-- Given entries --
==================================================

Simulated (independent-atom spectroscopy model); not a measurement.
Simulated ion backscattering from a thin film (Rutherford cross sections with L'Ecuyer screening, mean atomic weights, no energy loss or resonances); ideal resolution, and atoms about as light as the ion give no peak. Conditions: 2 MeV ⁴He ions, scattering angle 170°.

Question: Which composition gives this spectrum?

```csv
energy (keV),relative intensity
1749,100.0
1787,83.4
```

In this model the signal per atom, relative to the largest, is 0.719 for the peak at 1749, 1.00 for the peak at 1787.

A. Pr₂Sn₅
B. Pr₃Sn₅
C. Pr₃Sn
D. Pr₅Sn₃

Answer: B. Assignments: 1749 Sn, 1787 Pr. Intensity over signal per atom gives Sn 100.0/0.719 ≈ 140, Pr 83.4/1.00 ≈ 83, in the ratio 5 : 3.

==================================================

-- Exercise --
All of the records above are to be repeated exactly.

-- Exercise answer --
Simulated (independent-atom spectroscopy model); not a measurement.
Simulated ion backscattering from a thin film (Rutherford cross sections with L'Ecuyer screening, mean atomic weights, no energy loss or resonances); ideal resolution, and atoms about as light as the ion give no peak. Conditions: 2 MeV ⁴He ions, scattering angle 170°.

Question: Which composition gives this spectrum?

```csv
energy (keV),relative intensity
1749,100.0
1787,83.4
```

In this model the signal per atom, relative to the largest, is 0.719 for the peak at 1749, 1.00 for the peak at 1787.

A. Pr₂Sn₅
B. Pr₃Sn₅
C. Pr₃Sn
D. Pr₅Sn₃

Answer: B. Assignments: 1749 Sn, 1787 Pr. Intensity over signal per atom gives Sn 100.0/0.719 ≈ 140, Pr 83.4/1.00 ≈ 83, in the ratio 5 : 3.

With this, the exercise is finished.